▶ **WORK ORDER**
Output all of the records again, exactly as written.

▶ **STORED DATA**
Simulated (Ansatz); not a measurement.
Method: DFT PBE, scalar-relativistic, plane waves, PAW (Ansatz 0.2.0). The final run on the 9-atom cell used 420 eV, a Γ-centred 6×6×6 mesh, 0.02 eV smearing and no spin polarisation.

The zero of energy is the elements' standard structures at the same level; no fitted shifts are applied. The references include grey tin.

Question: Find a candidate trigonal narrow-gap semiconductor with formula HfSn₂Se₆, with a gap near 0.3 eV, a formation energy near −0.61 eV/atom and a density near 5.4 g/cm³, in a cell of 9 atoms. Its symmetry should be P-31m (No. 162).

▶ **ANSWER SECTION**
Simulated (Ansatz); not a measurement.
Method: DFT PBE, scalar-relativistic, plane waves, PAW (Ansatz 0.2.0). The final run on the 9-atom cell used 420 eV, a Γ-centred 6×6×6 mesh, 0.02 eV smearing and no spin polarisation.

The zero of energy is the elements' standard structures at the same level; no fitted shifts are applied. The references include grey tin.

Question: Find a candidate trigonal narrow-gap semiconductor with formula HfSn₂Se₆, with a gap near 0.3 eV, a formation energy near −0.61 eV/atom and a density near 5.4 g/cm³, in a cell of 9 atoms. Its symmetry should be P-31m (No. 162).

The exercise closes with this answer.